WORK INSTRUCTION: Transcribe the listing below from its opening line up to and including the line that contains "Q: Where is"; reproduce nothing else.

PROVIDED MATERIAL:
-*-*-
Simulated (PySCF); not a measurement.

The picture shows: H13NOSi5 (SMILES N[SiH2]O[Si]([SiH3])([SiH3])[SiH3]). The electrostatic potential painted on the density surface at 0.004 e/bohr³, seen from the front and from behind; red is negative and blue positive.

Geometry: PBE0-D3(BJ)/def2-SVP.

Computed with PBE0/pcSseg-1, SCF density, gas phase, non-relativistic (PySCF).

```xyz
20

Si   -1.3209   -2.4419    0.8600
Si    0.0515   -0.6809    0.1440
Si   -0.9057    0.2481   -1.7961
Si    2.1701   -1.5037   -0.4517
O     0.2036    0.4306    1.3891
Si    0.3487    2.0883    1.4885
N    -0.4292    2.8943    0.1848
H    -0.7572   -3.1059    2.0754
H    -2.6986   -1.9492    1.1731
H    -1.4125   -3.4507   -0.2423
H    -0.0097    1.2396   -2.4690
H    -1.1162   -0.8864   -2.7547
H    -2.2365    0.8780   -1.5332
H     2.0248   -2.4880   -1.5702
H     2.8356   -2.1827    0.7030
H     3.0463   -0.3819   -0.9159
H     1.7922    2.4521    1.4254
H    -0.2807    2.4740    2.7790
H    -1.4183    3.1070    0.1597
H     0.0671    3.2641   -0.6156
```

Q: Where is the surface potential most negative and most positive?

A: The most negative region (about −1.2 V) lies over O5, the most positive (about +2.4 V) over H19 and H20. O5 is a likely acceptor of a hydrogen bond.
-*-*-

PROBLEM SOLUTION:
Simulated (PySCF); not a measurement.

The picture shows: H13NOSi5 (SMILES N[SiH2]O[Si]([SiH3])([SiH3])[SiH3]). The electrostatic potential painted on the density surface at 0.004 e/bohr³, seen from the front and from behind; red is negative and blue positive.

Geometry: PBE0-D3(BJ)/def2-SVP.

Computed with PBE0/pcSseg-1, SCF density, gas phase, non-relativistic (PySCF).

```xyz
20

Si   -1.3209   -2.4419    0.8600
Si    0.0515   -0.6809    0.1440
Si   -0.9057    0.2481   -1.7961
Si    2.1701   -1.5037   -0.4517
O     0.2036    0.4306    1.3891
Si    0.3487    2.0883    1.4885
N    -0.4292    2.8943    0.1848
H    -0.7572   -3.1059    2.0754
H    -2.6986   -1.9492    1.1731
H    -1.4125   -3.4507   -0.2423
H    -0.0097    1.2396   -2.4690
H    -1.1162   -0.8864   -2.7547
H    -2.2365    0.8780   -1.5332
H     2.0248   -2.4880   -1.5702
H     2.8356   -2.1827    0.7030
H     3.0463   -0.3819   -0.9159
H     1.7922    2.4521    1.4254
H    -0.2807    2.4740    2.7790
H    -1.4183    3.1070    0.1597
H     0.0671    3.2641   -0.6156
```

Q: Where is the surface potential most negative and most positive?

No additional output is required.